**Exercise**. Would you output the entries below only from the line containing "The parent structure" through the line containing "Strains are applied", exactly as they stand and with both ends included?

**Dataset content**.
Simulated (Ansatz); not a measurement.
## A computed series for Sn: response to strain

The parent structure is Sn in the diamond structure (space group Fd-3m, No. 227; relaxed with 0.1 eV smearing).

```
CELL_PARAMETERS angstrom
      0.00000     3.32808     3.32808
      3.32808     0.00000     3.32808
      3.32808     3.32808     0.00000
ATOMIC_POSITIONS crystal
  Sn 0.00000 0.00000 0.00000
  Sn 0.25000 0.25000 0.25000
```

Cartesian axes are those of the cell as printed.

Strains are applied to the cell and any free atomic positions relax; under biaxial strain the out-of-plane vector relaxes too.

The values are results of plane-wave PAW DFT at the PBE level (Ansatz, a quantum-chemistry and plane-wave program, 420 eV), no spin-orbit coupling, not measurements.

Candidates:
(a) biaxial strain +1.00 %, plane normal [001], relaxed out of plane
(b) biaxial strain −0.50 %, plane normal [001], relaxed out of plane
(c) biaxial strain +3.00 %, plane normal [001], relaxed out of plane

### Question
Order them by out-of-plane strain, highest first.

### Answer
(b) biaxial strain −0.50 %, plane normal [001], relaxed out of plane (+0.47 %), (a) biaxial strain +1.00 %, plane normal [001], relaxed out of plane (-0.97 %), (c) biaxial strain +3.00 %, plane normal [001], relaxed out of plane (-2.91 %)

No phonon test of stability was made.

**Task solution**.
The parent structure is Sn in the diamond structure (space group Fd-3m, No. 227; relaxed with 0.1 eV smearing).

```
CELL_PARAMETERS angstrom
      0.00000     3.32808     3.32808
      3.32808     0.00000     3.32808
      3.32808     3.32808     0.00000
ATOMIC_POSITIONS crystal
  Sn 0.00000 0.00000 0.00000
  Sn 0.25000 0.25000 0.25000
```

Cartesian axes are those of the cell as printed.

Strains are applied to the cell and any free atomic positions relax; under biaxial strain the out-of-plane vector relaxes too.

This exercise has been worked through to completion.